* **Work item**
The entries below contain a line with "### 1. The starting structure" and a line with "This step: DFT, LDA, plane". Retype exactly everything from the first down to the second, both included, and nothing else.

== Segment start ==

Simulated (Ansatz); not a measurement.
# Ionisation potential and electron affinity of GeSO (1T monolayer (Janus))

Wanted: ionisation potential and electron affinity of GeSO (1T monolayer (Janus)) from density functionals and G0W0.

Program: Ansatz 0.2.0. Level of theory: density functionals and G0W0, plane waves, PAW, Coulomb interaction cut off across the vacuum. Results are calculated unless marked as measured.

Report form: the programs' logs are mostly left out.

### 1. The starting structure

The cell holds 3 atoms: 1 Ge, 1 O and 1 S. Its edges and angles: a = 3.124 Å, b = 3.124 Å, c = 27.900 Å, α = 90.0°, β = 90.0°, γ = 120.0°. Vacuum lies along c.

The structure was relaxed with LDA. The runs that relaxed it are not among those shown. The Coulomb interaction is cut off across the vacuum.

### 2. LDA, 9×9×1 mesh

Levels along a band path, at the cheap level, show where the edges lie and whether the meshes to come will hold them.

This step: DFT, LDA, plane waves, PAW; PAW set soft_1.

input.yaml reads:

== Segment end ==

* **Exercise output**
### 1. The starting structure

The cell holds 3 atoms: 1 Ge, 1 O and 1 S. Its edges and angles: a = 3.124 Å, b = 3.124 Å, c = 27.900 Å, α = 90.0°, β = 90.0°, γ = 120.0°. Vacuum lies along c.

The structure was relaxed with LDA. The runs that relaxed it are not among those shown. The Coulomb interaction is cut off across the vacuum.

### 2. LDA, 9×9×1 mesh

Levels along a band path, at the cheap level, show where the edges lie and whether the meshes to come will hold them.

This step: DFT, LDA, plane waves, PAW; PAW set soft_1.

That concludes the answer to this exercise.